-*-

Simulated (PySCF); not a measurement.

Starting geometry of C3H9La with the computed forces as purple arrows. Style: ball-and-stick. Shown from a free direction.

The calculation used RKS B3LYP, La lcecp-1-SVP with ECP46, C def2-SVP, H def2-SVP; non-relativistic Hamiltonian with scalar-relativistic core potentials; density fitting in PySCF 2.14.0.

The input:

-*-

## TASK ITEM
Could you copy out all the material word for word?

## EXERCISE RESPONSE
Simulated (PySCF); not a measurement.

Starting geometry of C3H9La with the computed forces as purple arrows. Style: ball-and-stick. Shown from a free direction.

The calculation used RKS B3LYP, La lcecp-1-SVP with ECP46, C def2-SVP, H def2-SVP; non-relativistic Hamiltonian with scalar-relativistic core potentials; density fitting in PySCF 2.14.0.

The input:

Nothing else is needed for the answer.